Start of Block

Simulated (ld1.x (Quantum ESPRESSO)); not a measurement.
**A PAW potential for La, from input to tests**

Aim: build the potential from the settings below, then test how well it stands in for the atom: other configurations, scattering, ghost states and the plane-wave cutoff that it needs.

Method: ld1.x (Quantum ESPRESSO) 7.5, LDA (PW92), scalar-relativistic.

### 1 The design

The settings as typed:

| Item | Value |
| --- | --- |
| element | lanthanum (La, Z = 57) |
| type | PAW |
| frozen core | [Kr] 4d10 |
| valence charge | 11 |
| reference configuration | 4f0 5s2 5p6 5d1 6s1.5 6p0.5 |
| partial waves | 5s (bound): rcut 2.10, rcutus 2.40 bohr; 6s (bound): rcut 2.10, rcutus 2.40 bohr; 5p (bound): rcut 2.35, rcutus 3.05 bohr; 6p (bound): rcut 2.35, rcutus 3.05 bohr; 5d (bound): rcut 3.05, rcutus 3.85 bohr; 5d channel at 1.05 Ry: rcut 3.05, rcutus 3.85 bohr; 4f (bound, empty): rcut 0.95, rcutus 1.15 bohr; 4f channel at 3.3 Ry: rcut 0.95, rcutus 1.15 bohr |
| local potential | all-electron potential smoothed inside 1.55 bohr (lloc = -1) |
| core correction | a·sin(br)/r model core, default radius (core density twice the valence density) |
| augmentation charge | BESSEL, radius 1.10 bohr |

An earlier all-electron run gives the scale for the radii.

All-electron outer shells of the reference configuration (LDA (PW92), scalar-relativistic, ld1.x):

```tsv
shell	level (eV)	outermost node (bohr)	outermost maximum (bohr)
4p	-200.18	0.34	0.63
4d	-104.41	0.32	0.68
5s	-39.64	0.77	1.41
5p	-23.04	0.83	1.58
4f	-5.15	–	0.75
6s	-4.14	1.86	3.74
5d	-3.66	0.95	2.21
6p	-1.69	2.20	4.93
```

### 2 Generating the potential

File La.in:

End of Block

**EXERCISE**:
The lines from the top of the data above down to the line containing "### 2 Generating the potential" are to be copied exactly; no other line should appear.

**YOUR SOLUTION**:
Simulated (ld1.x (Quantum ESPRESSO)); not a measurement.
**A PAW potential for La, from input to tests**

Aim: build the potential from the settings below, then test how well it stands in for the atom: other configurations, scattering, ghost states and the plane-wave cutoff that it needs.

Method: ld1.x (Quantum ESPRESSO) 7.5, LDA (PW92), scalar-relativistic.

### 1 The design

The settings as typed:

| Item | Value |
| --- | --- |
| element | lanthanum (La, Z = 57) |
| type | PAW |
| frozen core | [Kr] 4d10 |
| valence charge | 11 |
| reference configuration | 4f0 5s2 5p6 5d1 6s1.5 6p0.5 |
| partial waves | 5s (bound): rcut 2.10, rcutus 2.40 bohr; 6s (bound): rcut 2.10, rcutus 2.40 bohr; 5p (bound): rcut 2.35, rcutus 3.05 bohr; 6p (bound): rcut 2.35, rcutus 3.05 bohr; 5d (bound): rcut 3.05, rcutus 3.85 bohr; 5d channel at 1.05 Ry: rcut 3.05, rcutus 3.85 bohr; 4f (bound, empty): rcut 0.95, rcutus 1.15 bohr; 4f channel at 3.3 Ry: rcut 0.95, rcutus 1.15 bohr |
| local potential | all-electron potential smoothed inside 1.55 bohr (lloc = -1) |
| core correction | a·sin(br)/r model core, default radius (core density twice the valence density) |
| augmentation charge | BESSEL, radius 1.10 bohr |

An earlier all-electron run gives the scale for the radii.

All-electron outer shells of the reference configuration (LDA (PW92), scalar-relativistic, ld1.x):

```tsv
shell	level (eV)	outermost node (bohr)	outermost maximum (bohr)
4p	-200.18	0.34	0.63
4d	-104.41	0.32	0.68
5s	-39.64	0.77	1.41
5p	-23.04	0.83	1.58
4f	-5.15	–	0.75
6s	-4.14	1.86	3.74
5d	-3.66	0.95	2.21
6p	-1.69	2.20	4.93
```

### 2 Generating the potential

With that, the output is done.